=== Requirement ===
Start with the first line of the data and end with the line that holds "Sensitivity of the"; write out each one exactly.

=== Material provided ===
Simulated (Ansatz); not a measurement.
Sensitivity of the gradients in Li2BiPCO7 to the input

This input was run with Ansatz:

=== Response area ===
Simulated (Ansatz); not a measurement.
Sensitivity of the gradients in Li2BiPCO7 to the input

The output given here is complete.